[Information Boundary: Start]

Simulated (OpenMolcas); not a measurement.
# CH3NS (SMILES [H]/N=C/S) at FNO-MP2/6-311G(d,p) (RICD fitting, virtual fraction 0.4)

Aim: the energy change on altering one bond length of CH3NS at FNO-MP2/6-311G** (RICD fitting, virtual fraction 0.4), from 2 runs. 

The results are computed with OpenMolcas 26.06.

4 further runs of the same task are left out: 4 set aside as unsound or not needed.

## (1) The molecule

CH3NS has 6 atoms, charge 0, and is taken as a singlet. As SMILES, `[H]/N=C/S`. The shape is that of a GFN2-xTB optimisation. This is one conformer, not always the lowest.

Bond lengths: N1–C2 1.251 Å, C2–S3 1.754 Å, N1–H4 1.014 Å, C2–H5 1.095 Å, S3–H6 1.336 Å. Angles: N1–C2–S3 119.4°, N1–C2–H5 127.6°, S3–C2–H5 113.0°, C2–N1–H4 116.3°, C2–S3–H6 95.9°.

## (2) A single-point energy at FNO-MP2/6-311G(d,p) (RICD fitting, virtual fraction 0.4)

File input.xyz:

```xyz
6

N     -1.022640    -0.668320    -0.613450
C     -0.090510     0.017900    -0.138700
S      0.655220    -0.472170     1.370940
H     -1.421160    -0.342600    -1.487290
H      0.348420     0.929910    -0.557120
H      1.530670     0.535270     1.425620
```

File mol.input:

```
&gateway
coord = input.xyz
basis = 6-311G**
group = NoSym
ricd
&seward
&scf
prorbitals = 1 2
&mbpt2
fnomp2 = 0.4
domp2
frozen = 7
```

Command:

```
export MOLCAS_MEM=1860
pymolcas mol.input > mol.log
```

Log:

[Information Boundary: End]

Exercise =
Begin at the first line of the material above. Transcribe each line exactly, ending with the line that contains "## (1) The molecule".

Written response =
Simulated (OpenMolcas); not a measurement.
# CH3NS (SMILES [H]/N=C/S) at FNO-MP2/6-311G(d,p) (RICD fitting, virtual fraction 0.4)

Aim: the energy change on altering one bond length of CH3NS at FNO-MP2/6-311G** (RICD fitting, virtual fraction 0.4), from 2 runs. 

The results are computed with OpenMolcas 26.06.

4 further runs of the same task are left out: 4 set aside as unsound or not needed.

## (1) The molecule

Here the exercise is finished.